____ Data

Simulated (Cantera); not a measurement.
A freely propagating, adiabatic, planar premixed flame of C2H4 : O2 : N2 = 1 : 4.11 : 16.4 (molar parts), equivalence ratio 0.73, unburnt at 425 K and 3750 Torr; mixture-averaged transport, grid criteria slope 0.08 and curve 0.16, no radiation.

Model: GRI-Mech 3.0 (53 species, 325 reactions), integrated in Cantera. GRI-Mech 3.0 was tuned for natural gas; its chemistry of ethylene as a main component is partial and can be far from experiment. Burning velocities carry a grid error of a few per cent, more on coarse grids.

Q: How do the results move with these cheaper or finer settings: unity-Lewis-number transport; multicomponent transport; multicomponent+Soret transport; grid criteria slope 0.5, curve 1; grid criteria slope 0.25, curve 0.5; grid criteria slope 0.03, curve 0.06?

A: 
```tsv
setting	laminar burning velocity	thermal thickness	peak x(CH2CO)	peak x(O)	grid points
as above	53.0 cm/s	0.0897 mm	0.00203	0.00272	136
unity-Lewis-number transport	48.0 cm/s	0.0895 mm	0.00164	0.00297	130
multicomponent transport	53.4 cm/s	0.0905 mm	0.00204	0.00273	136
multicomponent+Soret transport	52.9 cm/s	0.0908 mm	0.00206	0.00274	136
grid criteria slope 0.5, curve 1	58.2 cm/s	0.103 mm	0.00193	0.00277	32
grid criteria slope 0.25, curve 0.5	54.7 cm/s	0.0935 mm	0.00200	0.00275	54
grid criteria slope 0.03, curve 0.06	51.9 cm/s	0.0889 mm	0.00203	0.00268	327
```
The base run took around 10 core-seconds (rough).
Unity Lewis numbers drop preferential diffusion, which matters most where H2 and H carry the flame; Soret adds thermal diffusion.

________

• [Work order]: Word for word, output the lines of the data from its first line through the line where "The base run" appears, and stop there.

• [Answer box]:
Simulated (Cantera); not a measurement.
A freely propagating, adiabatic, planar premixed flame of C2H4 : O2 : N2 = 1 : 4.11 : 16.4 (molar parts), equivalence ratio 0.73, unburnt at 425 K and 3750 Torr; mixture-averaged transport, grid criteria slope 0.08 and curve 0.16, no radiation.

Model: GRI-Mech 3.0 (53 species, 325 reactions), integrated in Cantera. GRI-Mech 3.0 was tuned for natural gas; its chemistry of ethylene as a main component is partial and can be far from experiment. Burning velocities carry a grid error of a few per cent, more on coarse grids.

Q: How do the results move with these cheaper or finer settings: unity-Lewis-number transport; multicomponent transport; multicomponent+Soret transport; grid criteria slope 0.5, curve 1; grid criteria slope 0.25, curve 0.5; grid criteria slope 0.03, curve 0.06?

A: 
```tsv
setting	laminar burning velocity	thermal thickness	peak x(CH2CO)	peak x(O)	grid points
as above	53.0 cm/s	0.0897 mm	0.00203	0.00272	136
unity-Lewis-number transport	48.0 cm/s	0.0895 mm	0.00164	0.00297	130
multicomponent transport	53.4 cm/s	0.0905 mm	0.00204	0.00273	136
multicomponent+Soret transport	52.9 cm/s	0.0908 mm	0.00206	0.00274	136
grid criteria slope 0.5, curve 1	58.2 cm/s	0.103 mm	0.00193	0.00277	32
grid criteria slope 0.25, curve 0.5	54.7 cm/s	0.0935 mm	0.00200	0.00275	54
grid criteria slope 0.03, curve 0.06	51.9 cm/s	0.0889 mm	0.00203	0.00268	327
```
The base run took around 10 core-seconds (rough).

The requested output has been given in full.